## Material shown

---------------

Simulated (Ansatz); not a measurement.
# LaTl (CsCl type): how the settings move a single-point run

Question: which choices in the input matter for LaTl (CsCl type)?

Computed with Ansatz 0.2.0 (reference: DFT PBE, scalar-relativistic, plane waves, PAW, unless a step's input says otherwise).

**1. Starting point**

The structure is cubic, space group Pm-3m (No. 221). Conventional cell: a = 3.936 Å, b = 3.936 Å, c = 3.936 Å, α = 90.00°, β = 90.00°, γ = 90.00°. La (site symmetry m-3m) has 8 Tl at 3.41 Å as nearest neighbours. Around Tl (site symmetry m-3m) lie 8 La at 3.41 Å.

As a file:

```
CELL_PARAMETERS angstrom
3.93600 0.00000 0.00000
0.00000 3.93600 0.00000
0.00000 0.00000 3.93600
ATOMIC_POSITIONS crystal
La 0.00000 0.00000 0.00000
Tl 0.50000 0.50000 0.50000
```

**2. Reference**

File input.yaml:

---------------

## Action item
Everything in the listing is to be restated exactly.

## Reply
Simulated (Ansatz); not a measurement.
# LaTl (CsCl type): how the settings move a single-point run

Question: which choices in the input matter for LaTl (CsCl type)?

Computed with Ansatz 0.2.0 (reference: DFT PBE, scalar-relativistic, plane waves, PAW, unless a step's input says otherwise).

**1. Starting point**

The structure is cubic, space group Pm-3m (No. 221). Conventional cell: a = 3.936 Å, b = 3.936 Å, c = 3.936 Å, α = 90.00°, β = 90.00°, γ = 90.00°. La (site symmetry m-3m) has 8 Tl at 3.41 Å as nearest neighbours. Around Tl (site symmetry m-3m) lie 8 La at 3.41 Å.

As a file:

```
CELL_PARAMETERS angstrom
3.93600 0.00000 0.00000
0.00000 3.93600 0.00000
0.00000 0.00000 3.93600
ATOMIC_POSITIONS crystal
La 0.00000 0.00000 0.00000
Tl 0.50000 0.50000 0.50000
```

**2. Reference**

File input.yaml:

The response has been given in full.